Top of EXERCISE DATA

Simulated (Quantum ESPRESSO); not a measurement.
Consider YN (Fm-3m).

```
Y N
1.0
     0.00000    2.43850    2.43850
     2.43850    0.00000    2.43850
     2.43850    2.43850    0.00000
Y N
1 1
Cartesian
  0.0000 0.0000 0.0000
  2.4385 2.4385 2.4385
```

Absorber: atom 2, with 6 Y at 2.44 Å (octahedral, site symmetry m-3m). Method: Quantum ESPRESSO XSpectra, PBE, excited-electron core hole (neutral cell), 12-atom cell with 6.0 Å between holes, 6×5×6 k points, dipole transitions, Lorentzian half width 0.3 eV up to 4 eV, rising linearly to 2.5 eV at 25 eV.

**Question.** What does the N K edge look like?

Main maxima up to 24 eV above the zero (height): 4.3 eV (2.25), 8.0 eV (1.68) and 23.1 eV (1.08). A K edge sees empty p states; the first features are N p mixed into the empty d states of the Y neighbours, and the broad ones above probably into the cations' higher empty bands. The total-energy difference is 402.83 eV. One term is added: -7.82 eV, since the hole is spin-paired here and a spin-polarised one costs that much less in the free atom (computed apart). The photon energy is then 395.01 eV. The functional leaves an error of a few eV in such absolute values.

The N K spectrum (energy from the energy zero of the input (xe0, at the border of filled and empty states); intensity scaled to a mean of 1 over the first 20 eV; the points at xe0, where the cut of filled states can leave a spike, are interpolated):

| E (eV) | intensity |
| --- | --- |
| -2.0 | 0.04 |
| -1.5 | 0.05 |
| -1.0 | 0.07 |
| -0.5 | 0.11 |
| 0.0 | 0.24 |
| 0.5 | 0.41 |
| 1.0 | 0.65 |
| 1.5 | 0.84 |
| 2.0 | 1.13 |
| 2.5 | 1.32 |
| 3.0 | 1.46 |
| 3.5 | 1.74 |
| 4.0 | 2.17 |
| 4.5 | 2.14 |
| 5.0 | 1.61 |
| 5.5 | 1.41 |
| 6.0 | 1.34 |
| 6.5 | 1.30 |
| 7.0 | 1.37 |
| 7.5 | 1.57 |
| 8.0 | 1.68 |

Bottom of EXERCISE DATA

• ACTIVITY
Restate the data verbatim through the "7.5 | 1.57 |" line.

• EXERCISE SOLUTION
Simulated (Quantum ESPRESSO); not a measurement.
Consider YN (Fm-3m).

```
Y N
1.0
     0.00000    2.43850    2.43850
     2.43850    0.00000    2.43850
     2.43850    2.43850    0.00000
Y N
1 1
Cartesian
  0.0000 0.0000 0.0000
  2.4385 2.4385 2.4385
```

Absorber: atom 2, with 6 Y at 2.44 Å (octahedral, site symmetry m-3m). Method: Quantum ESPRESSO XSpectra, PBE, excited-electron core hole (neutral cell), 12-atom cell with 6.0 Å between holes, 6×5×6 k points, dipole transitions, Lorentzian half width 0.3 eV up to 4 eV, rising linearly to 2.5 eV at 25 eV.

**Question.** What does the N K edge look like?

Main maxima up to 24 eV above the zero (height): 4.3 eV (2.25), 8.0 eV (1.68) and 23.1 eV (1.08). A K edge sees empty p states; the first features are N p mixed into the empty d states of the Y neighbours, and the broad ones above probably into the cations' higher empty bands. The total-energy difference is 402.83 eV. One term is added: -7.82 eV, since the hole is spin-paired here and a spin-polarised one costs that much less in the free atom (computed apart). The photon energy is then 395.01 eV. The functional leaves an error of a few eV in such absolute values.

The N K spectrum (energy from the energy zero of the input (xe0, at the border of filled and empty states); intensity scaled to a mean of 1 over the first 20 eV; the points at xe0, where the cut of filled states can leave a spike, are interpolated):

| E (eV) | intensity |
| --- | --- |
| -2.0 | 0.04 |
| -1.5 | 0.05 |
| -1.0 | 0.07 |
| -0.5 | 0.11 |
| 0.0 | 0.24 |
| 0.5 | 0.41 |
| 1.0 | 0.65 |
| 1.5 | 0.84 |
| 2.0 | 1.13 |
| 2.5 | 1.32 |
| 3.0 | 1.46 |
| 3.5 | 1.74 |
| 4.0 | 2.17 |
| 4.5 | 2.14 |
| 5.0 | 1.61 |
| 5.5 | 1.41 |
| 6.0 | 1.34 |
| 6.5 | 1.30 |
| 7.0 | 1.37 |
| 7.5 | 1.57 |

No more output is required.